:: Recorded information ::
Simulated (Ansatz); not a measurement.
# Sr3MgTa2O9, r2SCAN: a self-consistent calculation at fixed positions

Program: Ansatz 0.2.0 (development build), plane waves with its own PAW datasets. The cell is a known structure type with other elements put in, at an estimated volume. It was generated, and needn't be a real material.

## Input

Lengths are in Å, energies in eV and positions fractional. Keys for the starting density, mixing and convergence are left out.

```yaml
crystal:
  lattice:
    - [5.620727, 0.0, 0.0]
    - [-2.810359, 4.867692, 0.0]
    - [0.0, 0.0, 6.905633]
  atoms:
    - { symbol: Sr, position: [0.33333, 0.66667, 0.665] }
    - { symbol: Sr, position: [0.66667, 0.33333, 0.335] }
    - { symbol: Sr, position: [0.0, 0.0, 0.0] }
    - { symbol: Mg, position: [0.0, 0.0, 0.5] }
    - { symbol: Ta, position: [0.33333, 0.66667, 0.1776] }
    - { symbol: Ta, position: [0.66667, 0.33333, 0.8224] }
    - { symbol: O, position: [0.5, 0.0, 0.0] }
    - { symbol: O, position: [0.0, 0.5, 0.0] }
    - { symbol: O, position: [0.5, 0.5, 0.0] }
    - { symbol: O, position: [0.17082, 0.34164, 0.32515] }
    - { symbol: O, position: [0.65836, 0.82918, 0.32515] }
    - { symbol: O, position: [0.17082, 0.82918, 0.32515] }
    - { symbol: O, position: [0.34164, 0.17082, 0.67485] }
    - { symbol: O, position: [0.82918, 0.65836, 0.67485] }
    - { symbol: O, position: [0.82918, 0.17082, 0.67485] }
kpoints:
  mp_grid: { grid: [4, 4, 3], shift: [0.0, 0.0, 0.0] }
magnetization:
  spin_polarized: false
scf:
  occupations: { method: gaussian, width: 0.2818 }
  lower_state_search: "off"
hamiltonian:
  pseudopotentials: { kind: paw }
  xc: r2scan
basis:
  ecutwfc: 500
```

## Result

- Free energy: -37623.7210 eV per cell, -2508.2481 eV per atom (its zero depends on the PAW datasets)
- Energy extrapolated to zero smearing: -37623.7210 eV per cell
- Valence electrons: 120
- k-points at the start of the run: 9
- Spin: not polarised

:: Assignment ::
Within the material above, output exactly the lines from the one with "- Energy extrapolated" through the one with "- k-points at the start of the run: 9", end lines included, and nothing besides.

:: Expected answer ::
- Energy extrapolated to zero smearing: -37623.7210 eV per cell
- Valence electrons: 120
- k-points at the start of the run: 9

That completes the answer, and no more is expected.